» WORK INSTRUCTION
Each record must reappear in the answer exactly as it is written.

» DATA EXTRACTS
+===+

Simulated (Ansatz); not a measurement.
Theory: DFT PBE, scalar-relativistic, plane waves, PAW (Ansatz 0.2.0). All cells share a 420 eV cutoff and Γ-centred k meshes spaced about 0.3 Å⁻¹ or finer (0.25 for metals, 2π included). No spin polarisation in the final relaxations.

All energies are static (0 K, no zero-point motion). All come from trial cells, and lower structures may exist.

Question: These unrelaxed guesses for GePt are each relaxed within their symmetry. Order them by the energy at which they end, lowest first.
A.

+===+

» PROBLEM SOLUTION
Simulated (Ansatz); not a measurement.
Theory: DFT PBE, scalar-relativistic, plane waves, PAW (Ansatz 0.2.0). All cells share a 420 eV cutoff and Γ-centred k meshes spaced about 0.3 Å⁻¹ or finer (0.25 for metals, 2π included). No spin polarisation in the final relaxations.

All energies are static (0 K, no zero-point motion). All come from trial cells, and lower structures may exist.

Question: These unrelaxed guesses for GePt are each relaxed within their symmetry. Order them by the energy at which they end, lowest first.
A.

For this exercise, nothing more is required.